### Work order
When you reach the line containing "A simple Rankine", stop after it; until then, copy each line of the listing exactly, starting with the first.

+++ Provided records

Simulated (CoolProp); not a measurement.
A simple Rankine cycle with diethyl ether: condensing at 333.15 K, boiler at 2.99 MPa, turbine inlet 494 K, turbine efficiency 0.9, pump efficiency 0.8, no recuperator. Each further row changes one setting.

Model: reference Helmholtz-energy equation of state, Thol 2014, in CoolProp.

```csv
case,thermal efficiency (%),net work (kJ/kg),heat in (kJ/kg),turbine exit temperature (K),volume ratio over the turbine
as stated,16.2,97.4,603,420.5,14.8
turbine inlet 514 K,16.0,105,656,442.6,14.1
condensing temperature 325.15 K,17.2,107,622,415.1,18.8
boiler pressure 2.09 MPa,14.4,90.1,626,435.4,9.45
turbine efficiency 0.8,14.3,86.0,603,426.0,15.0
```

++++++

### Exercise response
Simulated (CoolProp); not a measurement.
A simple Rankine cycle with diethyl ether: condensing at 333.15 K, boiler at 2.99 MPa, turbine inlet 494 K, turbine efficiency 0.9, pump efficiency 0.8, no recuperator. Each further row changes one setting.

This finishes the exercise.